# ASSIGNED TASK
Each record must be reproduced exactly as it is shown.

Segment Open
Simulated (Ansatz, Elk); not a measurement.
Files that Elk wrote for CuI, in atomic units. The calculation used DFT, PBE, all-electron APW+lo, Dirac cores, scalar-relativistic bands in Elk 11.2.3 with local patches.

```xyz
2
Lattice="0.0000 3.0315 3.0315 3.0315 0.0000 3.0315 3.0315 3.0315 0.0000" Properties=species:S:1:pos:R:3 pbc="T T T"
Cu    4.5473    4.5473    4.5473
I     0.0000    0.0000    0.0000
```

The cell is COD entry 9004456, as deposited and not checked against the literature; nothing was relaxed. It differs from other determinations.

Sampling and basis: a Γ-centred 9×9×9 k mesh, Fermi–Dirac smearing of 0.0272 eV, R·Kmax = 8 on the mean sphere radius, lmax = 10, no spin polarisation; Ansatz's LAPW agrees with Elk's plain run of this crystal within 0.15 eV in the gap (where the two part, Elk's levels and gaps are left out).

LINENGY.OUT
Segment Closed

# WRITTEN REPLY
Simulated (Ansatz, Elk); not a measurement.
Files that Elk wrote for CuI, in atomic units. The calculation used DFT, PBE, all-electron APW+lo, Dirac cores, scalar-relativistic bands in Elk 11.2.3 with local patches.

```xyz
2
Lattice="0.0000 3.0315 3.0315 3.0315 0.0000 3.0315 3.0315 3.0315 0.0000" Properties=species:S:1:pos:R:3 pbc="T T T"
Cu    4.5473    4.5473    4.5473
I     0.0000    0.0000    0.0000
```

The cell is COD entry 9004456, as deposited and not checked against the literature; nothing was relaxed. It differs from other determinations.

Sampling and basis: a Γ-centred 9×9×9 k mesh, Fermi–Dirac smearing of 0.0272 eV, R·Kmax = 8 on the mean sphere radius, lmax = 10, no spin polarisation; Ansatz's LAPW agrees with Elk's plain run of this crystal within 0.15 eV in the gap (where the two part, Elk's levels and gaps are left out).

LINENGY.OUT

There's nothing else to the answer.